REQUIRED ACTION: Nothing but the lines from the start of the records below through the line that has "The results are computed with PySCF 2.14.0." should appear, each exactly as given.

DATA EXTRACTS:
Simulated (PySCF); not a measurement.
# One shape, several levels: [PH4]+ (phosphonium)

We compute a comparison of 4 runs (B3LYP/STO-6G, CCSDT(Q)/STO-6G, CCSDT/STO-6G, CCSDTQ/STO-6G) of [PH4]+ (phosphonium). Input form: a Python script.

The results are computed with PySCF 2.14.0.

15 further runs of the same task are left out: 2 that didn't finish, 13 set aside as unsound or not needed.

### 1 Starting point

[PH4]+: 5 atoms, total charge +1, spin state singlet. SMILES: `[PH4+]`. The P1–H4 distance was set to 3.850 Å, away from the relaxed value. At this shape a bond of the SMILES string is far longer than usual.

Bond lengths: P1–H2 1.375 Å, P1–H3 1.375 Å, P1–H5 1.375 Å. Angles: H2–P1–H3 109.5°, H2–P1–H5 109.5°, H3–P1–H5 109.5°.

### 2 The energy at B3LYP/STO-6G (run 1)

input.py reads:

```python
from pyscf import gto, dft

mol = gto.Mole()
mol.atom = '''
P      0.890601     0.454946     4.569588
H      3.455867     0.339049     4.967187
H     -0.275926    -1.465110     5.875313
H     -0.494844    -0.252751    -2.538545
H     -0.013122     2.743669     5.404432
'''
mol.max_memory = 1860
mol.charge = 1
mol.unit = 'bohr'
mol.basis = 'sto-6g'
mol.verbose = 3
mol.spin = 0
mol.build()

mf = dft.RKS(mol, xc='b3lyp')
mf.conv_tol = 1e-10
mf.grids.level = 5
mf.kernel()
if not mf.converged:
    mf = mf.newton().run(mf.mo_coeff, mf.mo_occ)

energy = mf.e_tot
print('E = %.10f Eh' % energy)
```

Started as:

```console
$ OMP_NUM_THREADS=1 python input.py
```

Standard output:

SOLUTION:
Simulated (PySCF); not a measurement.
# One shape, several levels: [PH4]+ (phosphonium)

We compute a comparison of 4 runs (B3LYP/STO-6G, CCSDT(Q)/STO-6G, CCSDT/STO-6G, CCSDTQ/STO-6G) of [PH4]+ (phosphonium). Input form: a Python script.

The results are computed with PySCF 2.14.0.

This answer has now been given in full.